◆ Action item ◆
Output nothing but the lines from the first line of the entries to the line with "Answer: V₀ = 16.18", inclusive, exactly as they read.

◆ Material supplied ◆
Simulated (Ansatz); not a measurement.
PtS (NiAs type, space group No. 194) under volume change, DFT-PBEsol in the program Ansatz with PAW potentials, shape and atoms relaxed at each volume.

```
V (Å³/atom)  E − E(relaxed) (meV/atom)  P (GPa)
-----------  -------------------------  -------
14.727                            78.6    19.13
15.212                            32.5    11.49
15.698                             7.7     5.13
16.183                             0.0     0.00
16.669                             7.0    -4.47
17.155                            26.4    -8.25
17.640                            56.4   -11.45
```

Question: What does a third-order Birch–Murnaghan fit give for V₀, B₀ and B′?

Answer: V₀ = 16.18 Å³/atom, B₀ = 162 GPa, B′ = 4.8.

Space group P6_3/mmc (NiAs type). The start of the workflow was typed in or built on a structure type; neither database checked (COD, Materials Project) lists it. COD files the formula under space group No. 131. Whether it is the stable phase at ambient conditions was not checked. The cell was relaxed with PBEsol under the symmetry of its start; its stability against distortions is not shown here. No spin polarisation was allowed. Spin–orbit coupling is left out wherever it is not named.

◆ Result ◆
Simulated (Ansatz); not a measurement.
PtS (NiAs type, space group No. 194) under volume change, DFT-PBEsol in the program Ansatz with PAW potentials, shape and atoms relaxed at each volume.

```
V (Å³/atom)  E − E(relaxed) (meV/atom)  P (GPa)
-----------  -------------------------  -------
14.727                            78.6    19.13
15.212                            32.5    11.49
15.698                             7.7     5.13
16.183                             0.0     0.00
16.669                             7.0    -4.47
17.155                            26.4    -8.25
17.640                            56.4   -11.45
```

Question: What does a third-order Birch–Murnaghan fit give for V₀, B₀ and B′?

Answer: V₀ = 16.18 Å³/atom, B₀ = 162 GPa, B′ = 4.8.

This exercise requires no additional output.